RECORD SET
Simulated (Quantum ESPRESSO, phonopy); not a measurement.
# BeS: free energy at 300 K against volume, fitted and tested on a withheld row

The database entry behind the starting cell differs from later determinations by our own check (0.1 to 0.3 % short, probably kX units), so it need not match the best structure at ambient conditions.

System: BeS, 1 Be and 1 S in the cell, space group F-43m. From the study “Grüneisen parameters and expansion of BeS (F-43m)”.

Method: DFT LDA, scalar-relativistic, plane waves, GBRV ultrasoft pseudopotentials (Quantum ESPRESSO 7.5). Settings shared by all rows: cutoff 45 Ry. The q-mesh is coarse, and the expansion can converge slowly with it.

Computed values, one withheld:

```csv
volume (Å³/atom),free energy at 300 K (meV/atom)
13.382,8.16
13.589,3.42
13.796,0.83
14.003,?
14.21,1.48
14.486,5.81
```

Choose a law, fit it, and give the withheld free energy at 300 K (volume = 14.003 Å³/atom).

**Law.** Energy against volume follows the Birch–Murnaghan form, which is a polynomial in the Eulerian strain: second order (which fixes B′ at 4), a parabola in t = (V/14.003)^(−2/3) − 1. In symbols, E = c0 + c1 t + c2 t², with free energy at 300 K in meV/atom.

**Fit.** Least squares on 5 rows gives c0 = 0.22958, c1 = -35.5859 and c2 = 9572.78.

WORK TASK
Could you write out all of the data again, exactly as given?

PROBLEM SOLUTION
Simulated (Quantum ESPRESSO, phonopy); not a measurement.
# BeS: free energy at 300 K against volume, fitted and tested on a withheld row

The database entry behind the starting cell differs from later determinations by our own check (0.1 to 0.3 % short, probably kX units), so it need not match the best structure at ambient conditions.

System: BeS, 1 Be and 1 S in the cell, space group F-43m. From the study “Grüneisen parameters and expansion of BeS (F-43m)”.

Method: DFT LDA, scalar-relativistic, plane waves, GBRV ultrasoft pseudopotentials (Quantum ESPRESSO 7.5). Settings shared by all rows: cutoff 45 Ry. The q-mesh is coarse, and the expansion can converge slowly with it.

Computed values, one withheld:

```csv
volume (Å³/atom),free energy at 300 K (meV/atom)
13.382,8.16
13.589,3.42
13.796,0.83
14.003,?
14.21,1.48
14.486,5.81
```

Choose a law, fit it, and give the withheld free energy at 300 K (volume = 14.003 Å³/atom).

**Law.** Energy against volume follows the Birch–Murnaghan form, which is a polynomial in the Eulerian strain: second order (which fixes B′ at 4), a parabola in t = (V/14.003)^(−2/3) − 1. In symbols, E = c0 + c1 t + c2 t², with free energy at 300 K in meV/atom.

**Fit.** Least squares on 5 rows gives c0 = 0.22958, c1 = -35.5859 and c2 = 9572.78.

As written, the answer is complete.